• _REQUIREMENT_: Look in the material below for the line holding "One change was". Set it down exactly, with each later line up to and including the line holding "D. biaxial strain".

● ● ●

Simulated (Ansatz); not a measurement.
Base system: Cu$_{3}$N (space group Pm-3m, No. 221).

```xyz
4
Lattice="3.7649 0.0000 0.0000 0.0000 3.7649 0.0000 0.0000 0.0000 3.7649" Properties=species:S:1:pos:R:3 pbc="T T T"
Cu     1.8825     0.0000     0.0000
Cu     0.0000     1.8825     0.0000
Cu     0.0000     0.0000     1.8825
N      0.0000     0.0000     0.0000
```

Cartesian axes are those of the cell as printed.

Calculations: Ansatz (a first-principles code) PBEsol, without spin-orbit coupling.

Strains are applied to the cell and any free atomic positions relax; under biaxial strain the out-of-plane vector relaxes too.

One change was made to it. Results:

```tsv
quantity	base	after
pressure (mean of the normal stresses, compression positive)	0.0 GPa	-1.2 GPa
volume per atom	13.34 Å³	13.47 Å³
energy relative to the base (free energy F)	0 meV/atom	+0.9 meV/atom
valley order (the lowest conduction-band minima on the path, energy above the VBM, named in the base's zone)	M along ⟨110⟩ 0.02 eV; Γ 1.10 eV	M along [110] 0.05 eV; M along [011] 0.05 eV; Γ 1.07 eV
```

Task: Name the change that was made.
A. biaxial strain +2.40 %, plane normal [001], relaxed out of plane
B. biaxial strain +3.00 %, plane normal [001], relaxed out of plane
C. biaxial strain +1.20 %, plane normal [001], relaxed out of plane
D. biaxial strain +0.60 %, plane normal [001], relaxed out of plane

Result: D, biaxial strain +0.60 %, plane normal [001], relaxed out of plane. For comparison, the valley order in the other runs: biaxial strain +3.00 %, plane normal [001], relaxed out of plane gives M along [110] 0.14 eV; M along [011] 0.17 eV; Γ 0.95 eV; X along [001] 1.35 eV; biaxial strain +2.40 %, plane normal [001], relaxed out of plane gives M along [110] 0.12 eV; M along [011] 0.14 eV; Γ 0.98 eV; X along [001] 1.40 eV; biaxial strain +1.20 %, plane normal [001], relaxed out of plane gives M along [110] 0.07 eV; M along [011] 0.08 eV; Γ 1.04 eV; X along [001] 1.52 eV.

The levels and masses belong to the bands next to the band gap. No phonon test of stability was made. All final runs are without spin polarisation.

● ● ●

• _SOLUTION_:
One change was made to it. Results:

```tsv
quantity	base	after
pressure (mean of the normal stresses, compression positive)	0.0 GPa	-1.2 GPa
volume per atom	13.34 Å³	13.47 Å³
energy relative to the base (free energy F)	0 meV/atom	+0.9 meV/atom
valley order (the lowest conduction-band minima on the path, energy above the VBM, named in the base's zone)	M along ⟨110⟩ 0.02 eV; Γ 1.10 eV	M along [110] 0.05 eV; M along [011] 0.05 eV; Γ 1.07 eV
```

Task: Name the change that was made.
A. biaxial strain +2.40 %, plane normal [001], relaxed out of plane
B. biaxial strain +3.00 %, plane normal [001], relaxed out of plane
C. biaxial strain +1.20 %, plane normal [001], relaxed out of plane
D. biaxial strain +0.60 %, plane normal [001], relaxed out of plane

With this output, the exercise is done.